Data for review →
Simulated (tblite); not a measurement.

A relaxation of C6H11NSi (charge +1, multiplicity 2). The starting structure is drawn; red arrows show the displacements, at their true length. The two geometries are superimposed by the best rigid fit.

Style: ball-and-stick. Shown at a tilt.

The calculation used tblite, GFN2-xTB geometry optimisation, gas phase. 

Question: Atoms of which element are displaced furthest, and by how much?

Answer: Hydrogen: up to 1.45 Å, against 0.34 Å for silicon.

Work item → Every record needs to be reproduced exactly, with none skipped.

Response →
Simulated (tblite); not a measurement.

A relaxation of C6H11NSi (charge +1, multiplicity 2). The starting structure is drawn; red arrows show the displacements, at their true length. The two geometries are superimposed by the best rigid fit.

Style: ball-and-stick. Shown at a tilt.

The calculation used tblite, GFN2-xTB geometry optimisation, gas phase. 

Question: Atoms of which element are displaced furthest, and by how much?

Answer: Hydrogen: up to 1.45 Å, against 0.34 Å for silicon.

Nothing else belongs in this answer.